__GIVEN INFORMATION__:
* * * * * * *

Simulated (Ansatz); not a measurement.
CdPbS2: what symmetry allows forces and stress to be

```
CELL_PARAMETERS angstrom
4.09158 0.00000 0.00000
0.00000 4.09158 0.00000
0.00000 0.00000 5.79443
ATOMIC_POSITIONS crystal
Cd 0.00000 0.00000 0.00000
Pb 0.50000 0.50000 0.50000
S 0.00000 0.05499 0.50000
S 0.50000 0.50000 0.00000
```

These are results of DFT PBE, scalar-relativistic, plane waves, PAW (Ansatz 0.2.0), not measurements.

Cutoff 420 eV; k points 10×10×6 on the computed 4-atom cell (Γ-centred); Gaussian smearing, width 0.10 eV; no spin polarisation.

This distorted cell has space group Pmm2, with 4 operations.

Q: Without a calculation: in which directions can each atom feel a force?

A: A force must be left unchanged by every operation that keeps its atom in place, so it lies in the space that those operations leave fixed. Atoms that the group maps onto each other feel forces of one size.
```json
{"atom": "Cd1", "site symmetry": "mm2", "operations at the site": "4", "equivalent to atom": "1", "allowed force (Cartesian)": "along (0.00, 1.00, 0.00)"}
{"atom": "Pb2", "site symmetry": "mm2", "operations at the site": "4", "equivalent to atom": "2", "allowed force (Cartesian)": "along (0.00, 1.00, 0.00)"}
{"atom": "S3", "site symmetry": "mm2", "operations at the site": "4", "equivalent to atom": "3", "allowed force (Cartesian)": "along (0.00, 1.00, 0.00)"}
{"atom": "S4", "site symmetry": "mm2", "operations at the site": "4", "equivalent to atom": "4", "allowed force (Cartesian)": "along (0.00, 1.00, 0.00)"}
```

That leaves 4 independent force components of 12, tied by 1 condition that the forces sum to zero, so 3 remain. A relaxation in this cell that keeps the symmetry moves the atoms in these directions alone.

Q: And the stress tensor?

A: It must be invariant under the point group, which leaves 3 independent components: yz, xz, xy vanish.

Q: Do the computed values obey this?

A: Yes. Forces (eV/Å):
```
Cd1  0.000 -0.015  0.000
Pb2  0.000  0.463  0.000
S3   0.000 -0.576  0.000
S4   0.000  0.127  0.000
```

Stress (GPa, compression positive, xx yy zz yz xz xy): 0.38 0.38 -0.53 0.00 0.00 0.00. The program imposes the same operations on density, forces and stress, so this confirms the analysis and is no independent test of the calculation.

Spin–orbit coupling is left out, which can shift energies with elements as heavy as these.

* * * * * * *

Every line above from the line with "CdPbS2: what symmetry" to the line with "A: A force must" is wanted, ends included; write them out exactly and add no other line.

CdPbS2: what symmetry allows forces and stress to be

```
CELL_PARAMETERS angstrom
4.09158 0.00000 0.00000
0.00000 4.09158 0.00000
0.00000 0.00000 5.79443
ATOMIC_POSITIONS crystal
Cd 0.00000 0.00000 0.00000
Pb 0.50000 0.50000 0.50000
S 0.00000 0.05499 0.50000
S 0.50000 0.50000 0.00000
```

These are results of DFT PBE, scalar-relativistic, plane waves, PAW (Ansatz 0.2.0), not measurements.

Cutoff 420 eV; k points 10×10×6 on the computed 4-atom cell (Γ-centred); Gaussian smearing, width 0.10 eV; no spin polarisation.

This distorted cell has space group Pmm2, with 4 operations.

Q: Without a calculation: in which directions can each atom feel a force?

A: A force must be left unchanged by every operation that keeps its atom in place, so it lies in the space that those operations leave fixed. Atoms that the group maps onto each other feel forces of one size.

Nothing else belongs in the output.